EXERCISE: Write out exactly the lines of the entries below, from the first through the line containing "# SrMg (P-3m1)", and nothing beyond them.

***
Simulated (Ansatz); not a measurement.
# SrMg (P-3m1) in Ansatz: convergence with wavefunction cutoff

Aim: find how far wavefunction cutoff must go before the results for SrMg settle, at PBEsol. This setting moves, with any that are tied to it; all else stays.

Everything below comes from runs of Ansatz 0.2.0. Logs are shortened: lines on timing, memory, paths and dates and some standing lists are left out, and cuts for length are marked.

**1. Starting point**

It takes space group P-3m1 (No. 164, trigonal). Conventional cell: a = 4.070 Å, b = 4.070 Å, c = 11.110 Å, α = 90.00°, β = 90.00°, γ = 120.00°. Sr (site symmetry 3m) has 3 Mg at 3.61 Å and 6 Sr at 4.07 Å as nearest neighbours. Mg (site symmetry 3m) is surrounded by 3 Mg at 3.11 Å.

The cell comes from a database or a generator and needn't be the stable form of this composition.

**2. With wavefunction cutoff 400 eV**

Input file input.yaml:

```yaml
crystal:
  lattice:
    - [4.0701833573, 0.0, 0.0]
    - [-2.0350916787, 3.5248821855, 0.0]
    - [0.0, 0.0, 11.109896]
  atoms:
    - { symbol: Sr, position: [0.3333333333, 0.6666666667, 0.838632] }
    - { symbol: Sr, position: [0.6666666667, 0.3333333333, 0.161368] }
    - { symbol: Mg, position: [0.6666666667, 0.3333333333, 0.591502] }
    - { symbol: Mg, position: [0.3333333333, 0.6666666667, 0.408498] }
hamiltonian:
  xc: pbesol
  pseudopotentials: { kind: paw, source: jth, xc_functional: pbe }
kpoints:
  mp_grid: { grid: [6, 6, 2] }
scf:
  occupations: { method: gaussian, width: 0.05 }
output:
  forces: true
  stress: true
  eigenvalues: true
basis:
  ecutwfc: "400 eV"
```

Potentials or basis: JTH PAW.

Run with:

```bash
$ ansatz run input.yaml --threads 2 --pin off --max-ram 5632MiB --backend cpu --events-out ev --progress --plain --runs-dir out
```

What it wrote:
***

RESPONSE AREA:
Simulated (Ansatz); not a measurement.
# SrMg (P-3m1) in Ansatz: convergence with wavefunction cutoff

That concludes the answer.